Data for review
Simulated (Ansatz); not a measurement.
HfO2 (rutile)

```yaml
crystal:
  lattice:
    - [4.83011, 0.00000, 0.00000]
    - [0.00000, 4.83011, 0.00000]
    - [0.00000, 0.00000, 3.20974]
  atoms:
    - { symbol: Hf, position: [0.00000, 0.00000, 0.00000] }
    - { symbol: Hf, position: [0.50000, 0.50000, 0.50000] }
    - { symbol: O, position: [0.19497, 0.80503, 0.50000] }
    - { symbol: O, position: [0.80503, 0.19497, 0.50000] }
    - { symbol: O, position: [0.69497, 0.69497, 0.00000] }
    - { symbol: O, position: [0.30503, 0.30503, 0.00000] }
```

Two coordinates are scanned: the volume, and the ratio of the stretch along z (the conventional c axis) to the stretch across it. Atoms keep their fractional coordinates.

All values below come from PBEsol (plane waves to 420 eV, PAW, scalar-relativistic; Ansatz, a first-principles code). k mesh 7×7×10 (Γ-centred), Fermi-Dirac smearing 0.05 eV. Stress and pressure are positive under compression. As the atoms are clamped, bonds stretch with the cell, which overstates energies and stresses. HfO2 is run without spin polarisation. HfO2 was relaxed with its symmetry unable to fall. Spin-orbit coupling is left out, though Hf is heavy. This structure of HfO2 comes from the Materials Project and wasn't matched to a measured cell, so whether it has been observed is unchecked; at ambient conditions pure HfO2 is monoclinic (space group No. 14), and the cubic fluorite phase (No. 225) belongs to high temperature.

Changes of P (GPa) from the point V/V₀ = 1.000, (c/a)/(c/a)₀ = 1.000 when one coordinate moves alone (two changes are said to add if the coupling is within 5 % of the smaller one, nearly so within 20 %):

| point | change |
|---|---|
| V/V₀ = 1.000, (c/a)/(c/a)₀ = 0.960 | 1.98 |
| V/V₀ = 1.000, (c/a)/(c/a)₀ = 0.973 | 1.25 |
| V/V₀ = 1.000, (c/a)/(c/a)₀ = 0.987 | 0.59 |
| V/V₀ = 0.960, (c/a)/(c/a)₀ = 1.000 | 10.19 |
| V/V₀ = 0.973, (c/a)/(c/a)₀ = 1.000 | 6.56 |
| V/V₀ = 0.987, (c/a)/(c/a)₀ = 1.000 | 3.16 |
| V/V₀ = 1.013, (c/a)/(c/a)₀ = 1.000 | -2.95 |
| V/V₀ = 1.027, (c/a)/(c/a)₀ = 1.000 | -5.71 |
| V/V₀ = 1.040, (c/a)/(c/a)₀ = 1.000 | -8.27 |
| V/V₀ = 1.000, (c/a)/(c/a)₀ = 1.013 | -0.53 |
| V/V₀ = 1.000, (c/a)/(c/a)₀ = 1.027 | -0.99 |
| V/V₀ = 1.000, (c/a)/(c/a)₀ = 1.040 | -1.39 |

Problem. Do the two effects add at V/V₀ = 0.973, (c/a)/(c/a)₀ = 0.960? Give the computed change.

Activity
Copy out precisely the lines from the line with "HfO2 (rutile)" to the line with "0.973 | 1.25 |" in the material above, including those two lines and omitting all the rest.

Exercise result
HfO2 (rutile)

```yaml
crystal:
  lattice:
    - [4.83011, 0.00000, 0.00000]
    - [0.00000, 4.83011, 0.00000]
    - [0.00000, 0.00000, 3.20974]
  atoms:
    - { symbol: Hf, position: [0.00000, 0.00000, 0.00000] }
    - { symbol: Hf, position: [0.50000, 0.50000, 0.50000] }
    - { symbol: O, position: [0.19497, 0.80503, 0.50000] }
    - { symbol: O, position: [0.80503, 0.19497, 0.50000] }
    - { symbol: O, position: [0.69497, 0.69497, 0.00000] }
    - { symbol: O, position: [0.30503, 0.30503, 0.00000] }
```

Two coordinates are scanned: the volume, and the ratio of the stretch along z (the conventional c axis) to the stretch across it. Atoms keep their fractional coordinates.

All values below come from PBEsol (plane waves to 420 eV, PAW, scalar-relativistic; Ansatz, a first-principles code). k mesh 7×7×10 (Γ-centred), Fermi-Dirac smearing 0.05 eV. Stress and pressure are positive under compression. As the atoms are clamped, bonds stretch with the cell, which overstates energies and stresses. HfO2 is run without spin polarisation. HfO2 was relaxed with its symmetry unable to fall. Spin-orbit coupling is left out, though Hf is heavy. This structure of HfO2 comes from the Materials Project and wasn't matched to a measured cell, so whether it has been observed is unchecked; at ambient conditions pure HfO2 is monoclinic (space group No. 14), and the cubic fluorite phase (No. 225) belongs to high temperature.

Changes of P (GPa) from the point V/V₀ = 1.000, (c/a)/(c/a)₀ = 1.000 when one coordinate moves alone (two changes are said to add if the coupling is within 5 % of the smaller one, nearly so within 20 %):

| point | change |
|---|---|
| V/V₀ = 1.000, (c/a)/(c/a)₀ = 0.960 | 1.98 |
| V/V₀ = 1.000, (c/a)/(c/a)₀ = 0.973 | 1.25 |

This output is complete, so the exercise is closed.